+++
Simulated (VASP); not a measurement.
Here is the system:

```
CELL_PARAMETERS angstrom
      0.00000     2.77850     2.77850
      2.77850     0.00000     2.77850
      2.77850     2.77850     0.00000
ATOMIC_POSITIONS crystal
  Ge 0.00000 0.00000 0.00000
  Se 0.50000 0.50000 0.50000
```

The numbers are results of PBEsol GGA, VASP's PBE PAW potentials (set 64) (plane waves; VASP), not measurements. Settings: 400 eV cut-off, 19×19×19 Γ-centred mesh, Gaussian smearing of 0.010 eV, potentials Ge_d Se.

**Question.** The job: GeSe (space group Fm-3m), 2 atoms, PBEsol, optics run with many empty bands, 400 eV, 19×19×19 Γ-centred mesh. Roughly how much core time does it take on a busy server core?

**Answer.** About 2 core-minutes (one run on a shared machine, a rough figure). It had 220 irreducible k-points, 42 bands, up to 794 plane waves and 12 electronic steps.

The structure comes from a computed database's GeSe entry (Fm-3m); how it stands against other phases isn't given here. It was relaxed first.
+++

Task item
Reproduce exactly what is written in the listing above.

Task result
Simulated (VASP); not a measurement.
Here is the system:

```
CELL_PARAMETERS angstrom
      0.00000     2.77850     2.77850
      2.77850     0.00000     2.77850
      2.77850     2.77850     0.00000
ATOMIC_POSITIONS crystal
  Ge 0.00000 0.00000 0.00000
  Se 0.50000 0.50000 0.50000
```

The numbers are results of PBEsol GGA, VASP's PBE PAW potentials (set 64) (plane waves; VASP), not measurements. Settings: 400 eV cut-off, 19×19×19 Γ-centred mesh, Gaussian smearing of 0.010 eV, potentials Ge_d Se.

**Question.** The job: GeSe (space group Fm-3m), 2 atoms, PBEsol, optics run with many empty bands, 400 eV, 19×19×19 Γ-centred mesh. Roughly how much core time does it take on a busy server core?

**Answer.** About 2 core-minutes (one run on a shared machine, a rough figure). It had 220 irreducible k-points, 42 bands, up to 794 plane waves and 12 electronic steps.

The structure comes from a computed database's GeSe entry (Fm-3m); how it stands against other phases isn't given here. It was relaxed first.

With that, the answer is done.